- _Raw data_
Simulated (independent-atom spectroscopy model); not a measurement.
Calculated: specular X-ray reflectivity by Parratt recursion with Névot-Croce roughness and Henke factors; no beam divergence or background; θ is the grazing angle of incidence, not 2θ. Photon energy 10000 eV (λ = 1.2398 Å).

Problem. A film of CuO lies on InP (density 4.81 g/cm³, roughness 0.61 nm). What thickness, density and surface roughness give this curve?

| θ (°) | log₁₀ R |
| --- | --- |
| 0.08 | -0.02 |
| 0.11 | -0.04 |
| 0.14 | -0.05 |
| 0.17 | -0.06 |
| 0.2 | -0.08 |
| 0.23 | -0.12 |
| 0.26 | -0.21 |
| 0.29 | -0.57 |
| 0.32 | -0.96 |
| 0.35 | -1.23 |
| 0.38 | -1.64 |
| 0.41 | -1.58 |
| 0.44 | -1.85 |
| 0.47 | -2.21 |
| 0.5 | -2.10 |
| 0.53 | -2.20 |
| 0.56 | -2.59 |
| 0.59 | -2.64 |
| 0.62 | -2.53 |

- _Requirement_
Exact copies of the lines from the start of the data up to the line holding "0.59 | -2.64 |", both included, are all that is needed.

- _Answer section_
Simulated (independent-atom spectroscopy model); not a measurement.
Calculated: specular X-ray reflectivity by Parratt recursion with Névot-Croce roughness and Henke factors; no beam divergence or background; θ is the grazing angle of incidence, not 2θ. Photon energy 10000 eV (λ = 1.2398 Å).

Problem. A film of CuO lies on InP (density 4.81 g/cm³, roughness 0.61 nm). What thickness, density and surface roughness give this curve?

| θ (°) | log₁₀ R |
| --- | --- |
| 0.08 | -0.02 |
| 0.11 | -0.04 |
| 0.14 | -0.05 |
| 0.17 | -0.06 |
| 0.2 | -0.08 |
| 0.23 | -0.12 |
| 0.26 | -0.21 |
| 0.29 | -0.57 |
| 0.32 | -0.96 |
| 0.35 | -1.23 |
| 0.38 | -1.64 |
| 0.41 | -1.58 |
| 0.44 | -1.85 |
| 0.47 | -2.21 |
| 0.5 | -2.10 |
| 0.53 | -2.20 |
| 0.56 | -2.59 |
| 0.59 | -2.64 |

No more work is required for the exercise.